All of the data needs to be printed again, exactly as written.

[[ Information shown open ]]

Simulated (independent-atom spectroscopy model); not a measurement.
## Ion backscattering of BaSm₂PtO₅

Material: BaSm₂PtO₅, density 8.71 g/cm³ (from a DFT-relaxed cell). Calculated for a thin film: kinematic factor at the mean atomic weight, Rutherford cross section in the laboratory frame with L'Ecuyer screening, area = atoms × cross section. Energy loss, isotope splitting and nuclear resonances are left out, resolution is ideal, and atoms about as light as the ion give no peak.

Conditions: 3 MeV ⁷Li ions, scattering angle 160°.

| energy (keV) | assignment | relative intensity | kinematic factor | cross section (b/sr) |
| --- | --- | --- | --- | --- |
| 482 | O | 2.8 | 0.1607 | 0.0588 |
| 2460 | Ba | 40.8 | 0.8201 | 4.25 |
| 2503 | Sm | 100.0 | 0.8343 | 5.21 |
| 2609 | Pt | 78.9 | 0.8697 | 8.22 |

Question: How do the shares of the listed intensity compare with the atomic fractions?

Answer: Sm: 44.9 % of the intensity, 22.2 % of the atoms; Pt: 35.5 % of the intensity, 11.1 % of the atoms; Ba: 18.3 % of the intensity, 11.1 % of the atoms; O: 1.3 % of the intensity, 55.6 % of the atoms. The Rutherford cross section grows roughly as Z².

[[ Information shown closed ]]

Written reply
Simulated (independent-atom spectroscopy model); not a measurement.
## Ion backscattering of BaSm₂PtO₅

Material: BaSm₂PtO₅, density 8.71 g/cm³ (from a DFT-relaxed cell). Calculated for a thin film: kinematic factor at the mean atomic weight, Rutherford cross section in the laboratory frame with L'Ecuyer screening, area = atoms × cross section. Energy loss, isotope splitting and nuclear resonances are left out, resolution is ideal, and atoms about as light as the ion give no peak.

Conditions: 3 MeV ⁷Li ions, scattering angle 160°.

| energy (keV) | assignment | relative intensity | kinematic factor | cross section (b/sr) |
| --- | --- | --- | --- | --- |
| 482 | O | 2.8 | 0.1607 | 0.0588 |
| 2460 | Ba | 40.8 | 0.8201 | 4.25 |
| 2503 | Sm | 100.0 | 0.8343 | 5.21 |
| 2609 | Pt | 78.9 | 0.8697 | 8.22 |

Question: How do the shares of the listed intensity compare with the atomic fractions?

Answer: Sm: 44.9 % of the intensity, 22.2 % of the atoms; Pt: 35.5 % of the intensity, 11.1 % of the atoms; Ba: 18.3 % of the intensity, 11.1 % of the atoms; O: 1.3 % of the intensity, 55.6 % of the atoms. The Rutherford cross section grows roughly as Z².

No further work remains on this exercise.